All that should be output is the block of lines below from the line with "Computed with r2SCAN" to the line with "Total energies compare", both included, exactly as written.

*** Block opens ***

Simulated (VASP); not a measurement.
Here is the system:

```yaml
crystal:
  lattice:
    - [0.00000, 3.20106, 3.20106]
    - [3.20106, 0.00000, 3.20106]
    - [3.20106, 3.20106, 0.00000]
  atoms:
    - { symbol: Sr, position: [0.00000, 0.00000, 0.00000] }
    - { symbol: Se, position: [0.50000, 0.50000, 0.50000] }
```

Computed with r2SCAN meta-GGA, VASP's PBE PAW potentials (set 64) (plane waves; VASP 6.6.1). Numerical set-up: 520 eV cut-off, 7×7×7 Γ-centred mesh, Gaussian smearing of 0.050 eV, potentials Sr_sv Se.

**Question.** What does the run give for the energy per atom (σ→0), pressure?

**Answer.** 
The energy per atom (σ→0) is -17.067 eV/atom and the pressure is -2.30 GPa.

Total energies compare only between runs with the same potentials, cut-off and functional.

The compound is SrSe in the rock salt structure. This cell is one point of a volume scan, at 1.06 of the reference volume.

*** Block closes ***

- [ANSWER BOX]
Computed with r2SCAN meta-GGA, VASP's PBE PAW potentials (set 64) (plane waves; VASP 6.6.1). Numerical set-up: 520 eV cut-off, 7×7×7 Γ-centred mesh, Gaussian smearing of 0.050 eV, potentials Sr_sv Se.

**Question.** What does the run give for the energy per atom (σ→0), pressure?

**Answer.** 
The energy per atom (σ→0) is -17.067 eV/atom and the pressure is -2.30 GPa.

Total energies compare only between runs with the same potentials, cut-off and functional.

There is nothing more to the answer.